*Activity*. Repeat the data exactly, every last line of it.

*Excerpted data*.
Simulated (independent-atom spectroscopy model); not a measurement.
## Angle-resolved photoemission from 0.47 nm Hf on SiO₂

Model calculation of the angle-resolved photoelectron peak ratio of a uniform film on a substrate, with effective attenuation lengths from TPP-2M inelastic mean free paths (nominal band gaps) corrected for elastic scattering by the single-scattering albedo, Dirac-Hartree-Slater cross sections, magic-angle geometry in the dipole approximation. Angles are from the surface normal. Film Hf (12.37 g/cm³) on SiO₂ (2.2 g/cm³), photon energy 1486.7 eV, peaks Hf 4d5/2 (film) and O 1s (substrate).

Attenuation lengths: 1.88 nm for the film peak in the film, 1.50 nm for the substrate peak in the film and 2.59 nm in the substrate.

*Your solution*.
Simulated (independent-atom spectroscopy model); not a measurement.
## Angle-resolved photoemission from 0.47 nm Hf on SiO₂

Model calculation of the angle-resolved photoelectron peak ratio of a uniform film on a substrate, with effective attenuation lengths from TPP-2M inelastic mean free paths (nominal band gaps) corrected for elastic scattering by the single-scattering albedo, Dirac-Hartree-Slater cross sections, magic-angle geometry in the dipole approximation. Angles are from the surface normal. Film Hf (12.37 g/cm³) on SiO₂ (2.2 g/cm³), photon energy 1486.7 eV, peaks Hf 4d5/2 (film) and O 1s (substrate).

Attenuation lengths: 1.88 nm for the film peak in the film, 1.50 nm for the substrate peak in the film and 2.59 nm in the substrate.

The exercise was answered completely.